= Data for review =
Start of Block

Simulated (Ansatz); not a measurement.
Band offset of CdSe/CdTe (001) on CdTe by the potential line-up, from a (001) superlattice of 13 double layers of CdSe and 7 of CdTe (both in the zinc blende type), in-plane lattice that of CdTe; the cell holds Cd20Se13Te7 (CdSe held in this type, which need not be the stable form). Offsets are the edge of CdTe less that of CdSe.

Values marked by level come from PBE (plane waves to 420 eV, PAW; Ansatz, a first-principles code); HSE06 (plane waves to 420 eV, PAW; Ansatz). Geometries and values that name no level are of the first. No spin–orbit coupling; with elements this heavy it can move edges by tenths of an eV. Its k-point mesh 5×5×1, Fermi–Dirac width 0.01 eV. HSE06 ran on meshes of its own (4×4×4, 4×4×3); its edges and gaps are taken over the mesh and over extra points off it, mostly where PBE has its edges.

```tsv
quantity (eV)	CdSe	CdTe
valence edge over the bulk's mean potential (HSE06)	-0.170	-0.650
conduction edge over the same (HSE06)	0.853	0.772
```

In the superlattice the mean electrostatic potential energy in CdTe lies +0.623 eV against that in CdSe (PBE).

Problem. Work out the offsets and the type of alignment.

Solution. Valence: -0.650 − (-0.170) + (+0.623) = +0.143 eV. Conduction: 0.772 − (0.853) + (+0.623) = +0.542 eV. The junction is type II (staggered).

End of Block

= Assigned task =
Could you copy exactly the lines from the first line of the records above through the line containing "Problem. Work out", both included, and nothing else?

= Answer space =
Simulated (Ansatz); not a measurement.
Band offset of CdSe/CdTe (001) on CdTe by the potential line-up, from a (001) superlattice of 13 double layers of CdSe and 7 of CdTe (both in the zinc blende type), in-plane lattice that of CdTe; the cell holds Cd20Se13Te7 (CdSe held in this type, which need not be the stable form). Offsets are the edge of CdTe less that of CdSe.

Values marked by level come from PBE (plane waves to 420 eV, PAW; Ansatz, a first-principles code); HSE06 (plane waves to 420 eV, PAW; Ansatz). Geometries and values that name no level are of the first. No spin–orbit coupling; with elements this heavy it can move edges by tenths of an eV. Its k-point mesh 5×5×1, Fermi–Dirac width 0.01 eV. HSE06 ran on meshes of its own (4×4×4, 4×4×3); its edges and gaps are taken over the mesh and over extra points off it, mostly where PBE has its edges.

```tsv
quantity (eV)	CdSe	CdTe
valence edge over the bulk's mean potential (HSE06)	-0.170	-0.650
conduction edge over the same (HSE06)	0.853	0.772
```

In the superlattice the mean electrostatic potential energy in CdTe lies +0.623 eV against that in CdSe (PBE).

Problem. Work out the offsets and the type of alignment.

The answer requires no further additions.